▶ Assignment
Please write out, exactly, every line of the listing from its first line through the one that includes "Caveat: spin-orbit coupling".

:: Data section
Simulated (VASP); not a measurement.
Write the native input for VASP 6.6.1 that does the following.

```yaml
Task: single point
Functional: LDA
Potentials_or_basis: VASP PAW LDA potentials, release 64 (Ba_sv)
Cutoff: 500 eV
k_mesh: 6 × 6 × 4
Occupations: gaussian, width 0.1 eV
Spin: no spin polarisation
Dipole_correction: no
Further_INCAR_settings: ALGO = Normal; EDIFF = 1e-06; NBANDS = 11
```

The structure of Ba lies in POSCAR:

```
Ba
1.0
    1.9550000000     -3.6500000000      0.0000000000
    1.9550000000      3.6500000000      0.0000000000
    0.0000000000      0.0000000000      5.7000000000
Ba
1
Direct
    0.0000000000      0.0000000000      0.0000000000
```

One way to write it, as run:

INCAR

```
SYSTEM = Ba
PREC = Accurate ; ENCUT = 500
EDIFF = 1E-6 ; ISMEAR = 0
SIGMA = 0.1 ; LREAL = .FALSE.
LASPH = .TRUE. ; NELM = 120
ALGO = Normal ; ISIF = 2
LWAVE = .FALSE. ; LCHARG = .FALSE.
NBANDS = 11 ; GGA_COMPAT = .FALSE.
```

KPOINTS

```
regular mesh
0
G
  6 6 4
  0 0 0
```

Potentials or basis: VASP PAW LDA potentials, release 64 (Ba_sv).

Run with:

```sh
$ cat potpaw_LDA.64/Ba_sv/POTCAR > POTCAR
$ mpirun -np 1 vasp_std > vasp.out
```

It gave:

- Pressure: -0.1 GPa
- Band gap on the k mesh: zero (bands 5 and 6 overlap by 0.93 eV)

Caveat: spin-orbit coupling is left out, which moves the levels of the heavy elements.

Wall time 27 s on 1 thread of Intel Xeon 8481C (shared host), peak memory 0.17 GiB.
::::

▶ Problem solution
Simulated (VASP); not a measurement.
Write the native input for VASP 6.6.1 that does the following.

```yaml
Task: single point
Functional: LDA
Potentials_or_basis: VASP PAW LDA potentials, release 64 (Ba_sv)
Cutoff: 500 eV
k_mesh: 6 × 6 × 4
Occupations: gaussian, width 0.1 eV
Spin: no spin polarisation
Dipole_correction: no
Further_INCAR_settings: ALGO = Normal; EDIFF = 1e-06; NBANDS = 11
```

The structure of Ba lies in POSCAR:

```
Ba
1.0
    1.9550000000     -3.6500000000      0.0000000000
    1.9550000000      3.6500000000      0.0000000000
    0.0000000000      0.0000000000      5.7000000000
Ba
1
Direct
    0.0000000000      0.0000000000      0.0000000000
```

One way to write it, as run:

INCAR

```
SYSTEM = Ba
PREC = Accurate ; ENCUT = 500
EDIFF = 1E-6 ; ISMEAR = 0
SIGMA = 0.1 ; LREAL = .FALSE.
LASPH = .TRUE. ; NELM = 120
ALGO = Normal ; ISIF = 2
LWAVE = .FALSE. ; LCHARG = .FALSE.
NBANDS = 11 ; GGA_COMPAT = .FALSE.
```

KPOINTS

```
regular mesh
0
G
  6 6 4
  0 0 0
```

Potentials or basis: VASP PAW LDA potentials, release 64 (Ba_sv).

Run with:

```sh
$ cat potpaw_LDA.64/Ba_sv/POTCAR > POTCAR
$ mpirun -np 1 vasp_std > vasp.out
```

It gave:

- Pressure: -0.1 GPa
- Band gap on the k mesh: zero (bands 5 and 6 overlap by 0.93 eV)

Caveat: spin-orbit coupling is left out, which moves the levels of the heavy elements.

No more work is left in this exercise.